>>>

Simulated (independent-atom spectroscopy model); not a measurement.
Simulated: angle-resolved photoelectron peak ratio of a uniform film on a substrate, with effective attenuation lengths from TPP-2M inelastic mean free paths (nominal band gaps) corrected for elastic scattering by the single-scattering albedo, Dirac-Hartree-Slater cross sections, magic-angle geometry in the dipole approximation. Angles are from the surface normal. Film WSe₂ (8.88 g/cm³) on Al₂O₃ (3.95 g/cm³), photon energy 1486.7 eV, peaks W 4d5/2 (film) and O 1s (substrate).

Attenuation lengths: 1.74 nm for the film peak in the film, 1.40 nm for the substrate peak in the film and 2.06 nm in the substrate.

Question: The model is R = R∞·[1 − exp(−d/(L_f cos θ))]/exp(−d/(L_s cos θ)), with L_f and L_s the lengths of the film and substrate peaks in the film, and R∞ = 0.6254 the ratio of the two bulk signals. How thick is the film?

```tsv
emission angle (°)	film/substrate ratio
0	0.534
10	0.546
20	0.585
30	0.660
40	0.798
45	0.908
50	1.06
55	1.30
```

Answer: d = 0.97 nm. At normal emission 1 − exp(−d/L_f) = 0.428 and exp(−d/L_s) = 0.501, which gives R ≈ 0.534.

<<<

REQUIREMENT
Reproduce the entries exactly, each one as given.

TASK RESPONSE
Simulated (independent-atom spectroscopy model); not a measurement.
Simulated: angle-resolved photoelectron peak ratio of a uniform film on a substrate, with effective attenuation lengths from TPP-2M inelastic mean free paths (nominal band gaps) corrected for elastic scattering by the single-scattering albedo, Dirac-Hartree-Slater cross sections, magic-angle geometry in the dipole approximation. Angles are from the surface normal. Film WSe₂ (8.88 g/cm³) on Al₂O₃ (3.95 g/cm³), photon energy 1486.7 eV, peaks W 4d5/2 (film) and O 1s (substrate).

Attenuation lengths: 1.74 nm for the film peak in the film, 1.40 nm for the substrate peak in the film and 2.06 nm in the substrate.

Question: The model is R = R∞·[1 − exp(−d/(L_f cos θ))]/exp(−d/(L_s cos θ)), with L_f and L_s the lengths of the film and substrate peaks in the film, and R∞ = 0.6254 the ratio of the two bulk signals. How thick is the film?

```tsv
emission angle (°)	film/substrate ratio
0	0.534
10	0.546
20	0.585
30	0.660
40	0.798
45	0.908
50	1.06
55	1.30
```

Answer: d = 0.97 nm. At normal emission 1 − exp(−d/L_f) = 0.428 and exp(−d/L_s) = 0.501, which gives R ≈ 0.534.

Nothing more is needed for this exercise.